REQUIRED ACTION ▸ Print the first line of the records below and every line after it, up to and including the line with "# Pb5Nd, r2SCANh: a". Print nothing else.

========

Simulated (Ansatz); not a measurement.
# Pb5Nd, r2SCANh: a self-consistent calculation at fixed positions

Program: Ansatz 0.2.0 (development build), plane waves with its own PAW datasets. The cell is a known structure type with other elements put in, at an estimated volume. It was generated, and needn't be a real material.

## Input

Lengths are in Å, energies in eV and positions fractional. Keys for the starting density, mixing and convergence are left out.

========

WRITTEN SOLUTION ▸
Simulated (Ansatz); not a measurement.
# Pb5Nd, r2SCANh: a self-consistent calculation at fixed positions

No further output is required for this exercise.